AVAILABLE DATA —
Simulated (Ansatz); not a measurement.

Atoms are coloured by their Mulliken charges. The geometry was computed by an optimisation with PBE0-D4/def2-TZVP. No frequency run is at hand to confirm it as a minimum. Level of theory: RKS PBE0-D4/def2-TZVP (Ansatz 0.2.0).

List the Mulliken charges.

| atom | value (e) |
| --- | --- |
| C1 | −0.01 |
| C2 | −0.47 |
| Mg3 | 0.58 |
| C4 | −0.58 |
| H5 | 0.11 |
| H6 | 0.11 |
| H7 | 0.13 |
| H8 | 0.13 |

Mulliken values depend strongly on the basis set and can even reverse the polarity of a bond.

REQUIREMENT —
Repeat, character for character, the lines of the material above from the line with "value (e) |" through the line with "H8 | 0.13 |".

REPLY —
| atom | value (e) |
| --- | --- |
| C1 | −0.01 |
| C2 | −0.47 |
| Mg3 | 0.58 |
| C4 | −0.58 |
| H5 | 0.11 |
| H6 | 0.11 |
| H7 | 0.13 |
| H8 | 0.13 |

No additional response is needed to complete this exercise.